::::::::

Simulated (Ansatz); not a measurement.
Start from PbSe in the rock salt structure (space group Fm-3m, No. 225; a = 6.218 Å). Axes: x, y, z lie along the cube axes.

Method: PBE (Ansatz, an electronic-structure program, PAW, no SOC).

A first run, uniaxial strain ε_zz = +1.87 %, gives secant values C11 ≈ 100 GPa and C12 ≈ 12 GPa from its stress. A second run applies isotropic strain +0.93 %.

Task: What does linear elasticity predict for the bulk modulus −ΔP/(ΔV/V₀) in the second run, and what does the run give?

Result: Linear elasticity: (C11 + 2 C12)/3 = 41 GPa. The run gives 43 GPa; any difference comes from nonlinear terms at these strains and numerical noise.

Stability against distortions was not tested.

::::::::

Nothing but an exact transcription of the records is expected.

> [Result]:
Simulated (Ansatz); not a measurement.
Start from PbSe in the rock salt structure (space group Fm-3m, No. 225; a = 6.218 Å). Axes: x, y, z lie along the cube axes.

Method: PBE (Ansatz, an electronic-structure program, PAW, no SOC).

A first run, uniaxial strain ε_zz = +1.87 %, gives secant values C11 ≈ 100 GPa and C12 ≈ 12 GPa from its stress. A second run applies isotropic strain +0.93 %.

Task: What does linear elasticity predict for the bulk modulus −ΔP/(ΔV/V₀) in the second run, and what does the run give?

Result: Linear elasticity: (C11 + 2 C12)/3 = 41 GPa. The run gives 43 GPa; any difference comes from nonlinear terms at these strains and numerical noise.

Stability against distortions was not tested.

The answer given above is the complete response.